- Listed records -
================

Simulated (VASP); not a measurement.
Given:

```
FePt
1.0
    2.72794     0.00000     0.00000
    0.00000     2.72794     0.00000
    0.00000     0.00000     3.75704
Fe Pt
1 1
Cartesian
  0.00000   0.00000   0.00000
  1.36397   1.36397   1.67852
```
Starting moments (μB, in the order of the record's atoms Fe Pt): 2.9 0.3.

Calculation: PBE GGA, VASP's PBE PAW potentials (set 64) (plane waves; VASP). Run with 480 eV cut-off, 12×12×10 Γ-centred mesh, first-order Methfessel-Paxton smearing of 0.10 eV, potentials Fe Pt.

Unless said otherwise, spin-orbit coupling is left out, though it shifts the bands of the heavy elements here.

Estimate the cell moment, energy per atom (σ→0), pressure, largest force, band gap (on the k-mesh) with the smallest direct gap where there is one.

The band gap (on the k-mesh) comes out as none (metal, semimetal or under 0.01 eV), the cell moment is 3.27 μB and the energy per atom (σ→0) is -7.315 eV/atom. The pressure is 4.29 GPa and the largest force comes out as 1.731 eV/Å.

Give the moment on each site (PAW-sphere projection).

================

- Work request -
Restate the records word for word, leaving nothing out.

- Response area -
Simulated (VASP); not a measurement.
Given:

```
FePt
1.0
    2.72794     0.00000     0.00000
    0.00000     2.72794     0.00000
    0.00000     0.00000     3.75704
Fe Pt
1 1
Cartesian
  0.00000   0.00000   0.00000
  1.36397   1.36397   1.67852
```
Starting moments (μB, in the order of the record's atoms Fe Pt): 2.9 0.3.

Calculation: PBE GGA, VASP's PBE PAW potentials (set 64) (plane waves; VASP). Run with 480 eV cut-off, 12×12×10 Γ-centred mesh, first-order Methfessel-Paxton smearing of 0.10 eV, potentials Fe Pt.

Unless said otherwise, spin-orbit coupling is left out, though it shifts the bands of the heavy elements here.

Estimate the cell moment, energy per atom (σ→0), pressure, largest force, band gap (on the k-mesh) with the smallest direct gap where there is one.

The band gap (on the k-mesh) comes out as none (metal, semimetal or under 0.01 eV), the cell moment is 3.27 μB and the energy per atom (σ→0) is -7.315 eV/atom. The pressure is 4.29 GPa and the largest force comes out as 1.731 eV/Å.

Give the moment on each site (PAW-sphere projection).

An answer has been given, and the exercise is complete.